Given records:
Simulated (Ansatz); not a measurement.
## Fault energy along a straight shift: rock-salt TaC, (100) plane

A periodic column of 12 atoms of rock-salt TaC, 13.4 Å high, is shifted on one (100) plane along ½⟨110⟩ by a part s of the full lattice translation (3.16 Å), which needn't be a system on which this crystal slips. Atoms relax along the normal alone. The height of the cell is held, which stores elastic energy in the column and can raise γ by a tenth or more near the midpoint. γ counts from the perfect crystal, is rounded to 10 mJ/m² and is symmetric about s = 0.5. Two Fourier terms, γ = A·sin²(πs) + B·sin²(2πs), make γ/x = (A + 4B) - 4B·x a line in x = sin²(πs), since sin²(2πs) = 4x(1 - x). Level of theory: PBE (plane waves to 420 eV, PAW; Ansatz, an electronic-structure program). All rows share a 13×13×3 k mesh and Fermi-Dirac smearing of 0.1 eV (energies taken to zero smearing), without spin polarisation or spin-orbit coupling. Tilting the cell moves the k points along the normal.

Exercise:
Return the whole listing exactly.

Result:
Simulated (Ansatz); not a measurement.
## Fault energy along a straight shift: rock-salt TaC, (100) plane

A periodic column of 12 atoms of rock-salt TaC, 13.4 Å high, is shifted on one (100) plane along ½⟨110⟩ by a part s of the full lattice translation (3.16 Å), which needn't be a system on which this crystal slips. Atoms relax along the normal alone. The height of the cell is held, which stores elastic energy in the column and can raise γ by a tenth or more near the midpoint. γ counts from the perfect crystal, is rounded to 10 mJ/m² and is symmetric about s = 0.5. Two Fourier terms, γ = A·sin²(πs) + B·sin²(2πs), make γ/x = (A + 4B) - 4B·x a line in x = sin²(πs), since sin²(2πs) = 4x(1 - x). Level of theory: PBE (plane waves to 420 eV, PAW; Ansatz, an electronic-structure program). All rows share a 13×13×3 k mesh and Fermi-Dirac smearing of 0.1 eV (energies taken to zero smearing), without spin polarisation or spin-orbit coupling. Tilting the cell moves the k points along the normal.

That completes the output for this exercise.